= Data for review =
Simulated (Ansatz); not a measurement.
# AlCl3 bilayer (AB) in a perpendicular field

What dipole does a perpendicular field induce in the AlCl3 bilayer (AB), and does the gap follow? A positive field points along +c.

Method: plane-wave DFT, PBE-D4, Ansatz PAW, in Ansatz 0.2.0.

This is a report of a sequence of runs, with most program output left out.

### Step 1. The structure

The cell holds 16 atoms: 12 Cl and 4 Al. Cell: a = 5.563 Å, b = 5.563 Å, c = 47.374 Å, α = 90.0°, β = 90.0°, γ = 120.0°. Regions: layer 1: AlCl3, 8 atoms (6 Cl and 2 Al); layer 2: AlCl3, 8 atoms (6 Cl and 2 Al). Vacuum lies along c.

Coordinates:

= Assignment =
Reproduce the whole listing, exactly.

= Task result =
Simulated (Ansatz); not a measurement.
# AlCl3 bilayer (AB) in a perpendicular field

What dipole does a perpendicular field induce in the AlCl3 bilayer (AB), and does the gap follow? A positive field points along +c.

Method: plane-wave DFT, PBE-D4, Ansatz PAW, in Ansatz 0.2.0.

This is a report of a sequence of runs, with most program output left out.

### Step 1. The structure

The cell holds 16 atoms: 12 Cl and 4 Al. Cell: a = 5.563 Å, b = 5.563 Å, c = 47.374 Å, α = 90.0°, β = 90.0°, γ = 120.0°. Regions: layer 1: AlCl3, 8 atoms (6 Cl and 2 Al); layer 2: AlCl3, 8 atoms (6 Cl and 2 Al). Vacuum lies along c.

Coordinates:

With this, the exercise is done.